### Work order
Copy out all the entries below, word for word.

### Record excerpts
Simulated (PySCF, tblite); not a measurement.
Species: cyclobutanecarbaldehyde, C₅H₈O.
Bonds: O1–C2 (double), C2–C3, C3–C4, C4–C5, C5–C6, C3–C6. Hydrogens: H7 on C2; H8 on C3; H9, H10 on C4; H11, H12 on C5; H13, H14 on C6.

### Written reply
Simulated (PySCF, tblite); not a measurement.
Species: cyclobutanecarbaldehyde, C₅H₈O.
Bonds: O1–C2 (double), C2–C3, C3–C4, C4–C5, C5–C6, C3–C6. Hydrogens: H7 on C2; H8 on C3; H9, H10 on C4; H11, H12 on C5; H13, H14 on C6.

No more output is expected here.